▶ Data under study:
━━━━━━━━━━━━━━━━

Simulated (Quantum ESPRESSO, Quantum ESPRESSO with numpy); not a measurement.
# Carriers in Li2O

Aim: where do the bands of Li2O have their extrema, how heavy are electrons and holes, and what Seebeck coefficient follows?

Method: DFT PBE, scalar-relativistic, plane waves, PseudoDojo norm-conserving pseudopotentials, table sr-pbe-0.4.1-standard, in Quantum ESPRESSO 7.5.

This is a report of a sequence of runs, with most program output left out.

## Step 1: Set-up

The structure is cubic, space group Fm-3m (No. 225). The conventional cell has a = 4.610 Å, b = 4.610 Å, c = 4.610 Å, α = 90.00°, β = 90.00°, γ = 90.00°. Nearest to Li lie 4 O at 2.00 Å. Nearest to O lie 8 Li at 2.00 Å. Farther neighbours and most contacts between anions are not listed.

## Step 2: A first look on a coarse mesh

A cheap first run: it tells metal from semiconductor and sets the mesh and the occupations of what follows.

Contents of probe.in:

━━━━━━━━━━━━━━━━

▶ Assignment:
The stopping point is the line containing "## Step 1: Set-up". Reproduce exactly every line of the material from the first through that one.

▶ Response area:
Simulated (Quantum ESPRESSO, Quantum ESPRESSO with numpy); not a measurement.
# Carriers in Li2O

Aim: where do the bands of Li2O have their extrema, how heavy are electrons and holes, and what Seebeck coefficient follows?

Method: DFT PBE, scalar-relativistic, plane waves, PseudoDojo norm-conserving pseudopotentials, table sr-pbe-0.4.1-standard, in Quantum ESPRESSO 7.5.

This is a report of a sequence of runs, with most program output left out.

## Step 1: Set-up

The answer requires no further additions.